Records provided:
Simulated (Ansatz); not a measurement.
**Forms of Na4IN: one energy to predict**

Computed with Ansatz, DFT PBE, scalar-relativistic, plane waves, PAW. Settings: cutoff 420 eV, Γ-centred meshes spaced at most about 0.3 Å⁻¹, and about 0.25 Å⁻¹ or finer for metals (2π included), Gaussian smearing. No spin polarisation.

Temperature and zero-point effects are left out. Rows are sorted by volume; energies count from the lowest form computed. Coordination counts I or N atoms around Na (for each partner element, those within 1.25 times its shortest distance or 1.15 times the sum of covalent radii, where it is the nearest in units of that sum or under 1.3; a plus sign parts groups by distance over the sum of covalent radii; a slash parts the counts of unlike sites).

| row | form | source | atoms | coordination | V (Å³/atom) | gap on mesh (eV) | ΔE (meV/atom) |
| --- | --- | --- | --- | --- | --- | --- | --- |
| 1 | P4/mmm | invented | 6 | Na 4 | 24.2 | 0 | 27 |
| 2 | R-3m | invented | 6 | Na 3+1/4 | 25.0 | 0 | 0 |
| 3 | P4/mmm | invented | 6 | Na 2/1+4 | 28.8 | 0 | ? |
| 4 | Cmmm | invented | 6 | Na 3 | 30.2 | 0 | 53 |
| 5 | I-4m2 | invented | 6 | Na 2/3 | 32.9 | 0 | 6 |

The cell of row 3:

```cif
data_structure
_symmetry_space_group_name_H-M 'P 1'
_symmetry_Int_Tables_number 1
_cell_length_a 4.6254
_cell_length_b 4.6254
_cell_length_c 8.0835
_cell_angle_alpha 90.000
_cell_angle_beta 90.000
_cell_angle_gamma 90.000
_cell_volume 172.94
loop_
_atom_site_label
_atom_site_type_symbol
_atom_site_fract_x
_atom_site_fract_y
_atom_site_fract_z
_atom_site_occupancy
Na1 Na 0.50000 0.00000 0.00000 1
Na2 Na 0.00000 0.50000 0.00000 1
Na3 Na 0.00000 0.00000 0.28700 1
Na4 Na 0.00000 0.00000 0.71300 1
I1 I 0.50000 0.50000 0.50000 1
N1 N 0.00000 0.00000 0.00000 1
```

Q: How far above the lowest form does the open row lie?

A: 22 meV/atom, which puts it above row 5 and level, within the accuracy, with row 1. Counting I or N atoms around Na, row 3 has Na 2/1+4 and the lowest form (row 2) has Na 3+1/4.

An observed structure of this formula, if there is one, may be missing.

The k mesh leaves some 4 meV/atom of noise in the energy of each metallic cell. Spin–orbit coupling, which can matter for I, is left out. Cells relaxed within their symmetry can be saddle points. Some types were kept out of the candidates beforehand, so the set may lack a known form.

Work request: Within the material above, the line with "30.2 | 0 | 53 |" opens the range and the line with "An observed structure" closes it; reproduce that range word for word.

Written solution:
| 4 | Cmmm | invented | 6 | Na 3 | 30.2 | 0 | 53 |
| 5 | I-4m2 | invented | 6 | Na 2/3 | 32.9 | 0 | 6 |

The cell of row 3:

```cif
data_structure
_symmetry_space_group_name_H-M 'P 1'
_symmetry_Int_Tables_number 1
_cell_length_a 4.6254
_cell_length_b 4.6254
_cell_length_c 8.0835
_cell_angle_alpha 90.000
_cell_angle_beta 90.000
_cell_angle_gamma 90.000
_cell_volume 172.94
loop_
_atom_site_label
_atom_site_type_symbol
_atom_site_fract_x
_atom_site_fract_y
_atom_site_fract_z
_atom_site_occupancy
Na1 Na 0.50000 0.00000 0.00000 1
Na2 Na 0.00000 0.50000 0.00000 1
Na3 Na 0.00000 0.00000 0.28700 1
Na4 Na 0.00000 0.00000 0.71300 1
I1 I 0.50000 0.50000 0.50000 1
N1 N 0.00000 0.00000 0.00000 1
```

Q: How far above the lowest form does the open row lie?

A: 22 meV/atom, which puts it above row 5 and level, within the accuracy, with row 1. Counting I or N atoms around Na, row 3 has Na 2/1+4 and the lowest form (row 2) has Na 3+1/4.

An observed structure of this formula, if there is one, may be missing.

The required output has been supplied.